=== Section Start ===
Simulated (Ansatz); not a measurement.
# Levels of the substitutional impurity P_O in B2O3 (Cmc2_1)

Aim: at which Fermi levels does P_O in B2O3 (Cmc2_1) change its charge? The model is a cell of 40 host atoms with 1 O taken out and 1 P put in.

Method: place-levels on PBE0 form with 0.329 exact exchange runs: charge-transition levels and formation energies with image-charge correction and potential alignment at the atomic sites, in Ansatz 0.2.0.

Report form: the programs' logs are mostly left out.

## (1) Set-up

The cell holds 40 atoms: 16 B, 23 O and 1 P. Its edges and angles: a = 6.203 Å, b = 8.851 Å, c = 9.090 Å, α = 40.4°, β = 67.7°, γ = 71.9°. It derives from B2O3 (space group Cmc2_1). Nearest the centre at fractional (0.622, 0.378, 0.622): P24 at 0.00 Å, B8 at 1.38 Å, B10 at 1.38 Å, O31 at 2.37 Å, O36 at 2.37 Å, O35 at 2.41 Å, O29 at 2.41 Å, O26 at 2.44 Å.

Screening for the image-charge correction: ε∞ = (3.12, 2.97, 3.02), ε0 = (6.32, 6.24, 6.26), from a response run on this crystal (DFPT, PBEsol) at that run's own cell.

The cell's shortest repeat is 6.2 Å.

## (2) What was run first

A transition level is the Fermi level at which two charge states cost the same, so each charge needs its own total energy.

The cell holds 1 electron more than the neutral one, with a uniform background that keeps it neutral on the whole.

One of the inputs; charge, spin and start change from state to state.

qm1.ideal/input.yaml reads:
=== Section End ===

§ **Work task**
Take the line above containing "The cell holds 40", the line containing "## (2) What was run first", and all lines in between, and copy them exactly without anything else.

§ **Task answer**
The cell holds 40 atoms: 16 B, 23 O and 1 P. Its edges and angles: a = 6.203 Å, b = 8.851 Å, c = 9.090 Å, α = 40.4°, β = 67.7°, γ = 71.9°. It derives from B2O3 (space group Cmc2_1). Nearest the centre at fractional (0.622, 0.378, 0.622): P24 at 0.00 Å, B8 at 1.38 Å, B10 at 1.38 Å, O31 at 2.37 Å, O36 at 2.37 Å, O35 at 2.41 Å, O29 at 2.41 Å, O26 at 2.44 Å.

Screening for the image-charge correction: ε∞ = (3.12, 2.97, 3.02), ε0 = (6.32, 6.24, 6.26), from a response run on this crystal (DFPT, PBEsol) at that run's own cell.

The cell's shortest repeat is 6.2 Å.

## (2) What was run first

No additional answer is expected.